§ Work request
Please repeat all of the records, keeping every word unchanged.

______________________________

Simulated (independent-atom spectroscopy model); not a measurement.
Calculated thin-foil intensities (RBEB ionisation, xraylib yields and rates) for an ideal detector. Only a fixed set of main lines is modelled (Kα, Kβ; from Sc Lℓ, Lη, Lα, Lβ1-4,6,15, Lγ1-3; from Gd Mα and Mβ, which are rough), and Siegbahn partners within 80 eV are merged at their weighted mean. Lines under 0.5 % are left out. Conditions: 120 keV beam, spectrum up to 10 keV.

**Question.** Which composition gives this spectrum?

______________________________

§ Answer box
Simulated (independent-atom spectroscopy model); not a measurement.
Calculated thin-foil intensities (RBEB ionisation, xraylib yields and rates) for an ideal detector. Only a fixed set of main lines is modelled (Kα, Kβ; from Sc Lℓ, Lη, Lα, Lβ1-4,6,15, Lγ1-3; from Gd Mα and Mβ, which are rough), and Siegbahn partners within 80 eV are merged at their weighted mean. Lines under 0.5 % are left out. Conditions: 120 keV beam, spectrum up to 10 keV.

**Question.** Which composition gives this spectrum?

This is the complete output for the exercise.